***** Data provided

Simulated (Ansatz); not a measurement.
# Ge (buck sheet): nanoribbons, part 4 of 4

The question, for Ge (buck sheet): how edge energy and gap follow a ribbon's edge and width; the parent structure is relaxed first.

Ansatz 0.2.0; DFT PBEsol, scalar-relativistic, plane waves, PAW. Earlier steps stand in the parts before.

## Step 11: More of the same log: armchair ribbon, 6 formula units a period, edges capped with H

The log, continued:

**********

Work order
Exactly as they stand, set down the lines from the top of the data through the line with "## Step 11: More".

Solution
Simulated (Ansatz); not a measurement.
# Ge (buck sheet): nanoribbons, part 4 of 4

The question, for Ge (buck sheet): how edge energy and gap follow a ribbon's edge and width; the parent structure is relaxed first.

Ansatz 0.2.0; DFT PBEsol, scalar-relativistic, plane waves, PAW. Earlier steps stand in the parts before.

## Step 11: More of the same log: armchair ribbon, 6 formula units a period, edges capped with H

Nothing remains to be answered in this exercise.